ASSIGNED TASK —
Your answer should be a faithful copy of the entire listing.

───── EXCERPTED DATA
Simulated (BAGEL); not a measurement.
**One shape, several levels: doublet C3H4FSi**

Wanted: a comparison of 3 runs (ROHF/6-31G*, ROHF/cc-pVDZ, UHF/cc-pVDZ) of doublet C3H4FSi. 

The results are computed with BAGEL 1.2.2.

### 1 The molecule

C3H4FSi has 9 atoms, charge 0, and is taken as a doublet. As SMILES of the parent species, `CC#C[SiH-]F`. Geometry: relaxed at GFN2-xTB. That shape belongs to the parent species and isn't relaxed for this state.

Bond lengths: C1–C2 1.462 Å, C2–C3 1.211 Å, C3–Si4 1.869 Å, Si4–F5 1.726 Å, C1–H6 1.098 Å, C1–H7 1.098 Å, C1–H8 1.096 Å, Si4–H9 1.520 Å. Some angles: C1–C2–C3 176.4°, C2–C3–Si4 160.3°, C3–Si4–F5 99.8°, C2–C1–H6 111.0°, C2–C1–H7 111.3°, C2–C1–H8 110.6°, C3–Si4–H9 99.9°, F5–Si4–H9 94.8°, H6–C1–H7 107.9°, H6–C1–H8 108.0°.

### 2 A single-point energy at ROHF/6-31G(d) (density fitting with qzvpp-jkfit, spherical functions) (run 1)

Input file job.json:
──────────

TASK OUTPUT —
Simulated (BAGEL); not a measurement.
**One shape, several levels: doublet C3H4FSi**

Wanted: a comparison of 3 runs (ROHF/6-31G*, ROHF/cc-pVDZ, UHF/cc-pVDZ) of doublet C3H4FSi. 

The results are computed with BAGEL 1.2.2.

### 1 The molecule

C3H4FSi has 9 atoms, charge 0, and is taken as a doublet. As SMILES of the parent species, `CC#C[SiH-]F`. Geometry: relaxed at GFN2-xTB. That shape belongs to the parent species and isn't relaxed for this state.

Bond lengths: C1–C2 1.462 Å, C2–C3 1.211 Å, C3–Si4 1.869 Å, Si4–F5 1.726 Å, C1–H6 1.098 Å, C1–H7 1.098 Å, C1–H8 1.096 Å, Si4–H9 1.520 Å. Some angles: C1–C2–C3 176.4°, C2–C3–Si4 160.3°, C3–Si4–F5 99.8°, C2–C1–H6 111.0°, C2–C1–H7 111.3°, C2–C1–H8 110.6°, C3–Si4–H9 99.9°, F5–Si4–H9 94.8°, H6–C1–H7 107.9°, H6–C1–H8 108.0°.

### 2 A single-point energy at ROHF/6-31G(d) (density fitting with qzvpp-jkfit, spherical functions) (run 1)

Input file job.json:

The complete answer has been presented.